--------------------
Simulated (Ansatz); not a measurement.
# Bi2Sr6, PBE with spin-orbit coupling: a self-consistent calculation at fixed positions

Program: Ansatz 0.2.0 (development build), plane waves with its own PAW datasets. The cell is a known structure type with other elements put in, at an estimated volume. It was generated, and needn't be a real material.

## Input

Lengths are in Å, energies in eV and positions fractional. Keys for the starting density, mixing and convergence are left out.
--------------------

**ASSIGNMENT**
All of the entries, from the first line to the last, should be duplicated exactly.

**PROBLEM SOLUTION**
Simulated (Ansatz); not a measurement.
# Bi2Sr6, PBE with spin-orbit coupling: a self-consistent calculation at fixed positions

Program: Ansatz 0.2.0 (development build), plane waves with its own PAW datasets. The cell is a known structure type with other elements put in, at an estimated volume. It was generated, and needn't be a real material.

## Input

Lengths are in Å, energies in eV and positions fractional. Keys for the starting density, mixing and convergence are left out.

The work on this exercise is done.